Work instruction. The line containing "# ZrN/AlN/Mg: predicting" marks the end: output every line of the data up to it, and that line too, exactly as written.

Information supplied.
- Opening Delimiter -
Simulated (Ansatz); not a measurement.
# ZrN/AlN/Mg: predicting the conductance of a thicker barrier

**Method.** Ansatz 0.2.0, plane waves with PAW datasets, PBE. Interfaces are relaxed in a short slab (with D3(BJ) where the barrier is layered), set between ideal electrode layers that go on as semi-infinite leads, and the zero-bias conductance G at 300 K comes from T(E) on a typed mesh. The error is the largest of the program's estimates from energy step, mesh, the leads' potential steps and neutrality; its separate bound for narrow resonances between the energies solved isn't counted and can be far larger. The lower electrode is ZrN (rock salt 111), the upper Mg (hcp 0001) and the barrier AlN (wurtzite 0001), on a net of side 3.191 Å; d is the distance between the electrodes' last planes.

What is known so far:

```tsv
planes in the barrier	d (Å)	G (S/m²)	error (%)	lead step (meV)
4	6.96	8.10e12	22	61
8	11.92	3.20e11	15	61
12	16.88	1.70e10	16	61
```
- Closing Delimiter -

Answer space.
Simulated (Ansatz); not a measurement.
# ZrN/AlN/Mg: predicting the conductance of a thicker barrier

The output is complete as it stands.